=== EXERCISE ===
Output range, inclusive: from the line containing "All levels ran on one geometry." to the line containing "- HSE06, valence". Restate those lines from the data below word for word and only those.

EXCERPTED DATA below:

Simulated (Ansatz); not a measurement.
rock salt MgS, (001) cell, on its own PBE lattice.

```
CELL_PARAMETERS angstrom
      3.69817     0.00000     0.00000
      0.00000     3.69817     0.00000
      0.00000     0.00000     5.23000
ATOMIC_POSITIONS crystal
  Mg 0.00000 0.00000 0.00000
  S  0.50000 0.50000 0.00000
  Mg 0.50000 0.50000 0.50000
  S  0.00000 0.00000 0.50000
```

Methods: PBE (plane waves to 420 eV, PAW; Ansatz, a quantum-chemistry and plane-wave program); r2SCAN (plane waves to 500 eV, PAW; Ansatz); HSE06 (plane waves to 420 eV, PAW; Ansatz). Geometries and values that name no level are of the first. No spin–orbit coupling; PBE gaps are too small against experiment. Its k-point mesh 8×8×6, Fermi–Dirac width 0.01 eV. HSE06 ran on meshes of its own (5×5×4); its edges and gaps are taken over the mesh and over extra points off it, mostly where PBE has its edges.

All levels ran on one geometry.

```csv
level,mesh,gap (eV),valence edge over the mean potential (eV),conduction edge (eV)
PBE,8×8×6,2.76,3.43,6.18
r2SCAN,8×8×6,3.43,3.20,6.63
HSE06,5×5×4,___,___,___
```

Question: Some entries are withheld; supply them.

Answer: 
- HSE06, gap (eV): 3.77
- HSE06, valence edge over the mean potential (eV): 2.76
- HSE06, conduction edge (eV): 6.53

End of EXCERPTED DATA.

=== EXPECTED ANSWER ===
All levels ran on one geometry.

```csv
level,mesh,gap (eV),valence edge over the mean potential (eV),conduction edge (eV)
PBE,8×8×6,2.76,3.43,6.18
r2SCAN,8×8×6,3.43,3.20,6.63
HSE06,5×5×4,___,___,___
```

Question: Some entries are withheld; supply them.

Answer: 
- HSE06, gap (eV): 3.77
- HSE06, valence edge over the mean potential (eV): 2.76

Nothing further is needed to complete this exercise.